#### Material provided

((

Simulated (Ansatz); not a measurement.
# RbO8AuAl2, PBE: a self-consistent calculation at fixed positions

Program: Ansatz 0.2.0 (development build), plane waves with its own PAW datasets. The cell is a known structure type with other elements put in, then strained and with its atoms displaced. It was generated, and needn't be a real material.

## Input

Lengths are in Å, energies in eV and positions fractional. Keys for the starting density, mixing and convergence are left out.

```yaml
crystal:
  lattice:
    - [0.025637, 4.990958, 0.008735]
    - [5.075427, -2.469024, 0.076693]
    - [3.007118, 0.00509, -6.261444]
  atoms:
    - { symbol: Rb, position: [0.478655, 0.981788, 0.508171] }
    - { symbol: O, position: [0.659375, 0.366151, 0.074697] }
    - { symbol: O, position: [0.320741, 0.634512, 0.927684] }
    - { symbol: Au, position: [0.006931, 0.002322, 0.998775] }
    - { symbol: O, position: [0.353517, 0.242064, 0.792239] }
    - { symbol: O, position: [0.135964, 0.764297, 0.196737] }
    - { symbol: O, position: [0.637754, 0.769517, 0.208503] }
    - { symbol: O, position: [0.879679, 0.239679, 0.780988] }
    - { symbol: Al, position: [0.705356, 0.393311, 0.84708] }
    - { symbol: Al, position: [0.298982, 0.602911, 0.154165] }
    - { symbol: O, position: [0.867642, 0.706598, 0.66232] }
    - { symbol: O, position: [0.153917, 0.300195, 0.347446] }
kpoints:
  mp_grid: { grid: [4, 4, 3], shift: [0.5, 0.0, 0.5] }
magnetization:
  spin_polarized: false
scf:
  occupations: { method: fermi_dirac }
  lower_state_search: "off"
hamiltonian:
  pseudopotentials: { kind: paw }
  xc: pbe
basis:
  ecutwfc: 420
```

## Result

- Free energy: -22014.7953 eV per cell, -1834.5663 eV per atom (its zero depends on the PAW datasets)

))

#### Required action
Nothing but the lines from the beginning of the records through the line with "# RbO8AuAl2, PBE: a" should appear, each printed exactly.

#### Your response
Simulated (Ansatz); not a measurement.
# RbO8AuAl2, PBE: a self-consistent calculation at fixed positions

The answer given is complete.